**Information given:**
= = =

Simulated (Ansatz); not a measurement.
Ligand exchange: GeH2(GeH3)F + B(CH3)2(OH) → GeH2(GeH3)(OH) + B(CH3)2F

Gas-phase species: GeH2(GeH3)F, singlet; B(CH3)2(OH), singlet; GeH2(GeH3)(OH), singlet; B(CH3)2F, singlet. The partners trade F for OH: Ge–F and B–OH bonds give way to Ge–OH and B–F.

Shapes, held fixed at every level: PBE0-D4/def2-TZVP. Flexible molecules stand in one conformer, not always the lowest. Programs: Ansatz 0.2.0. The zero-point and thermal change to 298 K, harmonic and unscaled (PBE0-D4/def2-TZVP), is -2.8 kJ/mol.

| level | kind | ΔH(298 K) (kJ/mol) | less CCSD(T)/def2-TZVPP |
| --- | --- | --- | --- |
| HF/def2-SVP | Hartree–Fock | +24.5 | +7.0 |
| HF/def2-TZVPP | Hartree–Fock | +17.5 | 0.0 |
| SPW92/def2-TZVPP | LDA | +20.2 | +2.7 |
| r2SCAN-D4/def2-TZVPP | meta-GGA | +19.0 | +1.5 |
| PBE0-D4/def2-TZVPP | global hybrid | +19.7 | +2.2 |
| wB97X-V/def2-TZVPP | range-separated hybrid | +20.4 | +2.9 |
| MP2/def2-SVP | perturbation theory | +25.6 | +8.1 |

= = =

**Work request:** Repeat the entries word for word. Skip none of them.

**Written reply:**
Simulated (Ansatz); not a measurement.
Ligand exchange: GeH2(GeH3)F + B(CH3)2(OH) → GeH2(GeH3)(OH) + B(CH3)2F

Gas-phase species: GeH2(GeH3)F, singlet; B(CH3)2(OH), singlet; GeH2(GeH3)(OH), singlet; B(CH3)2F, singlet. The partners trade F for OH: Ge–F and B–OH bonds give way to Ge–OH and B–F.

Shapes, held fixed at every level: PBE0-D4/def2-TZVP. Flexible molecules stand in one conformer, not always the lowest. Programs: Ansatz 0.2.0. The zero-point and thermal change to 298 K, harmonic and unscaled (PBE0-D4/def2-TZVP), is -2.8 kJ/mol.

| level | kind | ΔH(298 K) (kJ/mol) | less CCSD(T)/def2-TZVPP |
| --- | --- | --- | --- |
| HF/def2-SVP | Hartree–Fock | +24.5 | +7.0 |
| HF/def2-TZVPP | Hartree–Fock | +17.5 | 0.0 |
| SPW92/def2-TZVPP | LDA | +20.2 | +2.7 |
| r2SCAN-D4/def2-TZVPP | meta-GGA | +19.0 | +1.5 |
| PBE0-D4/def2-TZVPP | global hybrid | +19.7 | +2.2 |
| wB97X-V/def2-TZVPP | range-separated hybrid | +20.4 | +2.9 |
| MP2/def2-SVP | perturbation theory | +25.6 | +8.1 |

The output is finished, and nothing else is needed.